• WORK REQUEST:
Go through the entries and copy each one exactly. Leave none out.

(DATA SUPPLIED)

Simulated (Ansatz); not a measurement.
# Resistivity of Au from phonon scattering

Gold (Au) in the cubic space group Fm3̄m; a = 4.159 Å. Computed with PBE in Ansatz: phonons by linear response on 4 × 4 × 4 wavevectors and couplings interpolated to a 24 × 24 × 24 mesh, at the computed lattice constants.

(End DATA SUPPLIED)

• TASK RESULT:
Simulated (Ansatz); not a measurement.
# Resistivity of Au from phonon scattering

Gold (Au) in the cubic space group Fm3̄m; a = 4.159 Å. Computed with PBE in Ansatz: phonons by linear response on 4 × 4 × 4 wavevectors and couplings interpolated to a 24 × 24 × 24 mesh, at the computed lattice constants.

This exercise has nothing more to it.